**Assigned task:** Keeping every word the same, return the listing from its first line until the line holding "Isomers of C3H8N" has been returned as well.

**Dataset excerpts:**
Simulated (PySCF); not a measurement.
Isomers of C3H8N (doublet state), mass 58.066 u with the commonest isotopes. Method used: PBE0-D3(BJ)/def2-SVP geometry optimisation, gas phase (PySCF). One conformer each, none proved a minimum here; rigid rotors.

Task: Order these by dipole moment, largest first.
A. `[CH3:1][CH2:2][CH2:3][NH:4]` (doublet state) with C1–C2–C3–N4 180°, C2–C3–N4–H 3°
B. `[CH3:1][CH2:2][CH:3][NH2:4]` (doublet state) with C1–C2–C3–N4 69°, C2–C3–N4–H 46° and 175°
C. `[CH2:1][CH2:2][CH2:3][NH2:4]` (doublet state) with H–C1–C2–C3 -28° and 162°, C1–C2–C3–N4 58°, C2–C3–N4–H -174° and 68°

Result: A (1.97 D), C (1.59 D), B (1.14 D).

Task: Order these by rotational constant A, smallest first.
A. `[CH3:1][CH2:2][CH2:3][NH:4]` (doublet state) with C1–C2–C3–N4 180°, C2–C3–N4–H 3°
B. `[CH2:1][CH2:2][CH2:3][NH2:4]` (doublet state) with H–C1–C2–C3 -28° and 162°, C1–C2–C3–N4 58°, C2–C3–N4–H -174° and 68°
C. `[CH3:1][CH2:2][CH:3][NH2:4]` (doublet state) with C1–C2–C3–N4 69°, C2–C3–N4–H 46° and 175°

**Task output:**
Simulated (PySCF); not a measurement.
Isomers of C3H8N (doublet state), mass 58.066 u with the commonest isotopes. Method used: PBE0-D3(BJ)/def2-SVP geometry optimisation, gas phase (PySCF). One conformer each, none proved a minimum here; rigid rotors.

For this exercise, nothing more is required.